Work request => Each line in the listing below needs to be transcribed exactly.

□ □ □ □ □

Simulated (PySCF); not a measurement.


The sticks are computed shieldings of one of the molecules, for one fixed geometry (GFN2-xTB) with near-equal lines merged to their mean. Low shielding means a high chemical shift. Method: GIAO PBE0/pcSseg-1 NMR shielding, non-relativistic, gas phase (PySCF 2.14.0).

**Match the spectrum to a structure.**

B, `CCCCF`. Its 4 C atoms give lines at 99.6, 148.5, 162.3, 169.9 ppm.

□ □ □ □ □

Problem solution =>
Simulated (PySCF); not a measurement.


The sticks are computed shieldings of one of the molecules, for one fixed geometry (GFN2-xTB) with near-equal lines merged to their mean. Low shielding means a high chemical shift. Method: GIAO PBE0/pcSseg-1 NMR shielding, non-relativistic, gas phase (PySCF 2.14.0).

**Match the spectrum to a structure.**

B, `CCCCF`. Its 4 C atoms give lines at 99.6, 148.5, 162.3, 169.9 ppm.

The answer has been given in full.